============
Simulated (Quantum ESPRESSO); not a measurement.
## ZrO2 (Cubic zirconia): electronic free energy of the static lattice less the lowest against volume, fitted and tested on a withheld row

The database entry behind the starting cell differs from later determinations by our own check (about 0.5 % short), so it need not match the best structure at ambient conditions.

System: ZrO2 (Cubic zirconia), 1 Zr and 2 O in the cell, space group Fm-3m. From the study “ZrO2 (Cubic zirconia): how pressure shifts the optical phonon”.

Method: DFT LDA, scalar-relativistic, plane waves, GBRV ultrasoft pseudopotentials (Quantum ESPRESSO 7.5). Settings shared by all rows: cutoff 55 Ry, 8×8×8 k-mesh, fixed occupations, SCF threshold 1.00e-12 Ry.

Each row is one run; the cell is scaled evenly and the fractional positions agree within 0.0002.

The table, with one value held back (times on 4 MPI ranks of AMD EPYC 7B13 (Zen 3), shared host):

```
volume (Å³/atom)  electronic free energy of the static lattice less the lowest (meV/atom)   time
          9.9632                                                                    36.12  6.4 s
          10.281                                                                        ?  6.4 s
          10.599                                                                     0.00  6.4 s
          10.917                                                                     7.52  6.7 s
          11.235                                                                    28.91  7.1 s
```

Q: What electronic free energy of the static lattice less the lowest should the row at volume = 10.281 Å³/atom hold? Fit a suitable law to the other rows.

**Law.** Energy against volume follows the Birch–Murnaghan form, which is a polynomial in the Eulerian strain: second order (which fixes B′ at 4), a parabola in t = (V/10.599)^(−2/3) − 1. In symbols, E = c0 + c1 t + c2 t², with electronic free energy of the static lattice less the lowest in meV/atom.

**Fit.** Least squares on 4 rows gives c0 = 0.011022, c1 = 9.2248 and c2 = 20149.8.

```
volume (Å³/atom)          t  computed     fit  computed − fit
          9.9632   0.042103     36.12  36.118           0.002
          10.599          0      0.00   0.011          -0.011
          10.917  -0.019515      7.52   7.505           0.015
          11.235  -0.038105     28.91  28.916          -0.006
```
============

With the line holding "Method: DFT LDA, scalar-relativistic, plane" as the first and the line holding "lowest in meV/atom." as the last, please transcribe exactly the lines of the material above in that range and nothing else.

RESPONSE |
Method: DFT LDA, scalar-relativistic, plane waves, GBRV ultrasoft pseudopotentials (Quantum ESPRESSO 7.5). Settings shared by all rows: cutoff 55 Ry, 8×8×8 k-mesh, fixed occupations, SCF threshold 1.00e-12 Ry.

Each row is one run; the cell is scaled evenly and the fractional positions agree within 0.0002.

The table, with one value held back (times on 4 MPI ranks of AMD EPYC 7B13 (Zen 3), shared host):

```
volume (Å³/atom)  electronic free energy of the static lattice less the lowest (meV/atom)   time
          9.9632                                                                    36.12  6.4 s
          10.281                                                                        ?  6.4 s
          10.599                                                                     0.00  6.4 s
          10.917                                                                     7.52  6.7 s
          11.235                                                                    28.91  7.1 s
```

Q: What electronic free energy of the static lattice less the lowest should the row at volume = 10.281 Å³/atom hold? Fit a suitable law to the other rows.

**Law.** Energy against volume follows the Birch–Murnaghan form, which is a polynomial in the Eulerian strain: second order (which fixes B′ at 4), a parabola in t = (V/10.599)^(−2/3) − 1. In symbols, E = c0 + c1 t + c2 t², with electronic free energy of the static lattice less the lowest in meV/atom.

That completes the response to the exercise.